**Assigned task**
Each record below must be returned exactly as shown.

**Information supplied**
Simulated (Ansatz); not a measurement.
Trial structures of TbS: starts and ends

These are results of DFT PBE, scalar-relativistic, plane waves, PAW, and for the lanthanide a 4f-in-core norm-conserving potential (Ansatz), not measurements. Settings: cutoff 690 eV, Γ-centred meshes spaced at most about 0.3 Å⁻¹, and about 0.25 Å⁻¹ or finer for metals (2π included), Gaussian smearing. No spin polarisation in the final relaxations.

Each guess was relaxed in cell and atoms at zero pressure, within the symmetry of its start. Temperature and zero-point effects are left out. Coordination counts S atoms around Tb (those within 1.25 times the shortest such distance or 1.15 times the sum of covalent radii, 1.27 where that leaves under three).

**Your response**
Simulated (Ansatz); not a measurement.
Trial structures of TbS: starts and ends

These are results of DFT PBE, scalar-relativistic, plane waves, PAW, and for the lanthanide a 4f-in-core norm-conserving potential (Ansatz), not measurements. Settings: cutoff 690 eV, Γ-centred meshes spaced at most about 0.3 Å⁻¹, and about 0.25 Å⁻¹ or finer for metals (2π included), Gaussian smearing. No spin polarisation in the final relaxations.

Each guess was relaxed in cell and atoms at zero pressure, within the symmetry of its start. Temperature and zero-point effects are left out. Coordination counts S atoms around Tb (those within 1.25 times the shortest such distance or 1.15 times the sum of covalent radii, 1.27 where that leaves under three).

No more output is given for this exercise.